# ACTION ITEM
Look in the material below for the line holding "All runs are". Set it down exactly, with each later line up to and including the line holding "C. single point".

# RECORDS PROVIDED
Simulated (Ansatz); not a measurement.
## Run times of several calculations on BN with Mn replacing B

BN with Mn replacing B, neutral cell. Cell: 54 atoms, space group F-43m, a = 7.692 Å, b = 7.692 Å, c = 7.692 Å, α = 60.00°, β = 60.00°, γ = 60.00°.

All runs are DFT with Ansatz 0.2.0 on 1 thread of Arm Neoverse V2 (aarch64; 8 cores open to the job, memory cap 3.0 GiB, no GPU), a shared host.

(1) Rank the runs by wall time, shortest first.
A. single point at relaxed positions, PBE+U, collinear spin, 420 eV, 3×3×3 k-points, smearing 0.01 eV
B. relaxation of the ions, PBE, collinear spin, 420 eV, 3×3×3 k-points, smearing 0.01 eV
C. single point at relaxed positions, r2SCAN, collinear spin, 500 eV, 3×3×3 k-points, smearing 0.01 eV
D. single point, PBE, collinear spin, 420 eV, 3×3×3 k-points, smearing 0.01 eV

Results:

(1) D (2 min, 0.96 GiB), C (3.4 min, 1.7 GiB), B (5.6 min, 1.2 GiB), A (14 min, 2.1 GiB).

# EXPECTED ANSWER
All runs are DFT with Ansatz 0.2.0 on 1 thread of Arm Neoverse V2 (aarch64; 8 cores open to the job, memory cap 3.0 GiB, no GPU), a shared host.

(1) Rank the runs by wall time, shortest first.
A. single point at relaxed positions, PBE+U, collinear spin, 420 eV, 3×3×3 k-points, smearing 0.01 eV
B. relaxation of the ions, PBE, collinear spin, 420 eV, 3×3×3 k-points, smearing 0.01 eV
C. single point at relaxed positions, r2SCAN, collinear spin, 500 eV, 3×3×3 k-points, smearing 0.01 eV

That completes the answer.